• [Records provided]:
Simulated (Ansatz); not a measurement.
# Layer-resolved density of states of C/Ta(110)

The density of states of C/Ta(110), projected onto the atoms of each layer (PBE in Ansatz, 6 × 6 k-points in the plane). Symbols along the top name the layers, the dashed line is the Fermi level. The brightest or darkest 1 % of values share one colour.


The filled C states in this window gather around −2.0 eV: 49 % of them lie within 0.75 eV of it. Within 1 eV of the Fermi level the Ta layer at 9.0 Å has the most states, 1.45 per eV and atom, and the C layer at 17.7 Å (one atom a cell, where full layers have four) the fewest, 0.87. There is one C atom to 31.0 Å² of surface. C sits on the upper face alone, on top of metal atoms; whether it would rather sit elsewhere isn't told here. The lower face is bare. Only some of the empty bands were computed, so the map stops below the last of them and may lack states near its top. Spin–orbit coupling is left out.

• [Work request]: Transcribe the material above in its entirety. Match it exactly.

• [Expected answer]:
Simulated (Ansatz); not a measurement.
# Layer-resolved density of states of C/Ta(110)

The density of states of C/Ta(110), projected onto the atoms of each layer (PBE in Ansatz, 6 × 6 k-points in the plane). Symbols along the top name the layers, the dashed line is the Fermi level. The brightest or darkest 1 % of values share one colour.


The filled C states in this window gather around −2.0 eV: 49 % of them lie within 0.75 eV of it. Within 1 eV of the Fermi level the Ta layer at 9.0 Å has the most states, 1.45 per eV and atom, and the C layer at 17.7 Å (one atom a cell, where full layers have four) the fewest, 0.87. There is one C atom to 31.0 Å² of surface. C sits on the upper face alone, on top of metal atoms; whether it would rather sit elsewhere isn't told here. The lower face is bare. Only some of the empty bands were computed, so the map stops below the last of them and may lack states near its top. Spin–orbit coupling is left out.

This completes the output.